__Assigned task__. Only part of the listing is needed, namely the lines from its start through the line with "### TePtS monolayer, Janus: phonons", and they should be retyped exactly.

======

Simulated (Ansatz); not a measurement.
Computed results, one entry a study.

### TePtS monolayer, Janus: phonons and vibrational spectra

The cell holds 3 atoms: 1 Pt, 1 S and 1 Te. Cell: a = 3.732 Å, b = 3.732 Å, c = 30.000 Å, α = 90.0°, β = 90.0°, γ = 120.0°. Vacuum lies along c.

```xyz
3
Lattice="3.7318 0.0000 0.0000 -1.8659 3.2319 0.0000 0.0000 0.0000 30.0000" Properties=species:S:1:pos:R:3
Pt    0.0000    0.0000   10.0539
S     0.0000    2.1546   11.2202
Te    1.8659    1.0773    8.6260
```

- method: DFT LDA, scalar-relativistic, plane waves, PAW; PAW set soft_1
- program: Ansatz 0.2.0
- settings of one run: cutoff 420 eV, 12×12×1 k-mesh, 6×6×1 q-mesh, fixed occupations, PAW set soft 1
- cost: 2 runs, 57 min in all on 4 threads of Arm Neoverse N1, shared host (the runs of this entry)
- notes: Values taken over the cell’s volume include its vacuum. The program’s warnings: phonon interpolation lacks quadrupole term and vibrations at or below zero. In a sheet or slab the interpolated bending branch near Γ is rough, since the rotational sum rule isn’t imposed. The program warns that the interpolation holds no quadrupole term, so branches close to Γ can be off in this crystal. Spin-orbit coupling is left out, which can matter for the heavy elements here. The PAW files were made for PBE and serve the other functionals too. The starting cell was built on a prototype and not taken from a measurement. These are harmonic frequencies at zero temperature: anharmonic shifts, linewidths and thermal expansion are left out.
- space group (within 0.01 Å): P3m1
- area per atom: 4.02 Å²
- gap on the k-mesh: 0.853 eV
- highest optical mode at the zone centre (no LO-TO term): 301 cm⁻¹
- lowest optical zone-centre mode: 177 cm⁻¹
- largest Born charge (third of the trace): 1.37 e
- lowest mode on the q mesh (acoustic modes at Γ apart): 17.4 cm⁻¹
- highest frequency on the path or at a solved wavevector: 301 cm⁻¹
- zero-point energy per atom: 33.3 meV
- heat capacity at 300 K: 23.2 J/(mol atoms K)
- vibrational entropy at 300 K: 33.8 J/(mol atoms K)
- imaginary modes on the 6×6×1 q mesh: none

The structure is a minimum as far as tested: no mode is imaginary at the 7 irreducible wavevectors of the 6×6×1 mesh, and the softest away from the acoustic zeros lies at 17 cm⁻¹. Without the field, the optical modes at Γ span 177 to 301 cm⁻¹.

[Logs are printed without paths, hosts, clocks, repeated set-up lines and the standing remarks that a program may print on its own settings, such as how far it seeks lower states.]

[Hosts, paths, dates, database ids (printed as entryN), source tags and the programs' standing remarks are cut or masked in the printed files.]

======

__Written response__.
Simulated (Ansatz); not a measurement.
Computed results, one entry a study.

### TePtS monolayer, Janus: phonons and vibrational spectra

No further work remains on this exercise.